Activity: Transcribe the entire listing, keeping each word as it is.

****

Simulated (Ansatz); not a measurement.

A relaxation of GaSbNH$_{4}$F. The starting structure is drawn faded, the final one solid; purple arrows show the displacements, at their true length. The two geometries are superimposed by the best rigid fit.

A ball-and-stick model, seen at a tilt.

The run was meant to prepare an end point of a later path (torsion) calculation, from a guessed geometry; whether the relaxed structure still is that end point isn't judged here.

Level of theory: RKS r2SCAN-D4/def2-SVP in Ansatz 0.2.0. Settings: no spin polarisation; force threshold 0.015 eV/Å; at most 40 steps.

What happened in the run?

****

Written response:
Simulated (Ansatz); not a measurement.

A relaxation of GaSbNH$_{4}$F. The starting structure is drawn faded, the final one solid; purple arrows show the displacements, at their true length. The two geometries are superimposed by the best rigid fit.

A ball-and-stick model, seen at a tilt.

The run was meant to prepare an end point of a later path (torsion) calculation, from a guessed geometry; whether the relaxed structure still is that end point isn't judged here.

Level of theory: RKS r2SCAN-D4/def2-SVP in Ansatz 0.2.0. Settings: no spin polarisation; force threshold 0.015 eV/Å; at most 40 steps.

What happened in the run?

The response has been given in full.